> ACTIVITY
Your answer is the lines below, exactly, from the one that contains "Wanted: a comparison" through the one that contains "### Step 2. The energy at HF/def2-SVP (run 1)", both included.

■ ■ ■

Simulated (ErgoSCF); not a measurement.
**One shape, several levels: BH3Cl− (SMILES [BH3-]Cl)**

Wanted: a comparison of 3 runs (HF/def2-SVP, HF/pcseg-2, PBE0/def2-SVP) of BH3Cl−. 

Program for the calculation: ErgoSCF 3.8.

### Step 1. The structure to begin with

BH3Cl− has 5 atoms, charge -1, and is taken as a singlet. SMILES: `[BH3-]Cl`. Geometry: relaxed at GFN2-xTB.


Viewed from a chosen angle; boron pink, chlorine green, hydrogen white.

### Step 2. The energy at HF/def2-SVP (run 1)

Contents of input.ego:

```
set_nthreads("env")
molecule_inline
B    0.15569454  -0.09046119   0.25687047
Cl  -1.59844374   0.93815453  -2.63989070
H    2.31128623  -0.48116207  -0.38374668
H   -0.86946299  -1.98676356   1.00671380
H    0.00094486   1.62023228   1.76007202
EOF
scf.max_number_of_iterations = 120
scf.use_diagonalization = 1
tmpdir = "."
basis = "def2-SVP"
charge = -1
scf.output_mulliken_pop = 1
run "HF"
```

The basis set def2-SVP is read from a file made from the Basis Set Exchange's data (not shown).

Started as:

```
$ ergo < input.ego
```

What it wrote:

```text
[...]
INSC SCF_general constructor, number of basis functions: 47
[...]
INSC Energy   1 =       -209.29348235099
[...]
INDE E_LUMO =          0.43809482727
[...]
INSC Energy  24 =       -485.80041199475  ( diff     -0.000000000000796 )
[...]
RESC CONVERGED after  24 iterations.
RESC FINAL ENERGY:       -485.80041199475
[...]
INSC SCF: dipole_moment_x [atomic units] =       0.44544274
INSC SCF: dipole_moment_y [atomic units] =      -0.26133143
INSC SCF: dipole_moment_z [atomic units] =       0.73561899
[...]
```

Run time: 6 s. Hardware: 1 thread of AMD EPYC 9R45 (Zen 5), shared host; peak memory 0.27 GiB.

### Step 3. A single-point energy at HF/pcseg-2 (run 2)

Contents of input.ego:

■ ■ ■

> TASK RESPONSE
Wanted: a comparison of 3 runs (HF/def2-SVP, HF/pcseg-2, PBE0/def2-SVP) of BH3Cl−. 

Program for the calculation: ErgoSCF 3.8.

### Step 1. The structure to begin with

BH3Cl− has 5 atoms, charge -1, and is taken as a singlet. SMILES: `[BH3-]Cl`. Geometry: relaxed at GFN2-xTB.


Viewed from a chosen angle; boron pink, chlorine green, hydrogen white.

### Step 2. The energy at HF/def2-SVP (run 1)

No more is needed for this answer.